Requirement —
Exactly the lines from the first line of the listing through the line containing "Potentials or basis: VASP" should appear in the output, unchanged.

Extracted entries —
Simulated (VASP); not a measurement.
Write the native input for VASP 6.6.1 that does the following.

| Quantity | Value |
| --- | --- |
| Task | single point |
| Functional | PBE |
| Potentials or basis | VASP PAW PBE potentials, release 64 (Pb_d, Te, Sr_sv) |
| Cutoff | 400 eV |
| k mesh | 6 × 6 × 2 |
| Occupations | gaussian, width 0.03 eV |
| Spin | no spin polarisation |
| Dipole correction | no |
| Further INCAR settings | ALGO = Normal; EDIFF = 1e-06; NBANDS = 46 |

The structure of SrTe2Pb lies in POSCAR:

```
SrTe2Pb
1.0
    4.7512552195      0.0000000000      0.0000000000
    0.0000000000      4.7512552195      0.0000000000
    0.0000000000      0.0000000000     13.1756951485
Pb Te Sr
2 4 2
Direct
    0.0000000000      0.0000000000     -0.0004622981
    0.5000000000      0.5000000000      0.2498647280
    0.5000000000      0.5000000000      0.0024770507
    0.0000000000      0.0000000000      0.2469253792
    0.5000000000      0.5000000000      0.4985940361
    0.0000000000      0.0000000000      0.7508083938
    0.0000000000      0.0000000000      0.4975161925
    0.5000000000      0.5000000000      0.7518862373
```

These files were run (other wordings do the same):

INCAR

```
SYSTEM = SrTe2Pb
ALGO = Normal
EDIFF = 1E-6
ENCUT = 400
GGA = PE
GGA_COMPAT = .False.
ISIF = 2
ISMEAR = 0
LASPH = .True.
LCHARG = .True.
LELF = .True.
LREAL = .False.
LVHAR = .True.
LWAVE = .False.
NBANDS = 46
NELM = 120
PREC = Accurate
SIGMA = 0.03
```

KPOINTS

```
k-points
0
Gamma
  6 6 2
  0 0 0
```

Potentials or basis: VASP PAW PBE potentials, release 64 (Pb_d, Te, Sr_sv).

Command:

Written response —
Simulated (VASP); not a measurement.
Write the native input for VASP 6.6.1 that does the following.

| Quantity | Value |
| --- | --- |
| Task | single point |
| Functional | PBE |
| Potentials or basis | VASP PAW PBE potentials, release 64 (Pb_d, Te, Sr_sv) |
| Cutoff | 400 eV |
| k mesh | 6 × 6 × 2 |
| Occupations | gaussian, width 0.03 eV |
| Spin | no spin polarisation |
| Dipole correction | no |
| Further INCAR settings | ALGO = Normal; EDIFF = 1e-06; NBANDS = 46 |

The structure of SrTe2Pb lies in POSCAR:

```
SrTe2Pb
1.0
    4.7512552195      0.0000000000      0.0000000000
    0.0000000000      4.7512552195      0.0000000000
    0.0000000000      0.0000000000     13.1756951485
Pb Te Sr
2 4 2
Direct
    0.0000000000      0.0000000000     -0.0004622981
    0.5000000000      0.5000000000      0.2498647280
    0.5000000000      0.5000000000      0.0024770507
    0.0000000000      0.0000000000      0.2469253792
    0.5000000000      0.5000000000      0.4985940361
    0.0000000000      0.0000000000      0.7508083938
    0.0000000000      0.0000000000      0.4975161925
    0.5000000000      0.5000000000      0.7518862373
```

These files were run (other wordings do the same):

INCAR

```
SYSTEM = SrTe2Pb
ALGO = Normal
EDIFF = 1E-6
ENCUT = 400
GGA = PE
GGA_COMPAT = .False.
ISIF = 2
ISMEAR = 0
LASPH = .True.
LCHARG = .True.
LELF = .True.
LREAL = .False.
LVHAR = .True.
LWAVE = .False.
NBANDS = 46
NELM = 120
PREC = Accurate
SIGMA = 0.03
```

KPOINTS

```
k-points
0
Gamma
  6 6 2
  0 0 0
```

Potentials or basis: VASP PAW PBE potentials, release 64 (Pb_d, Te, Sr_sv).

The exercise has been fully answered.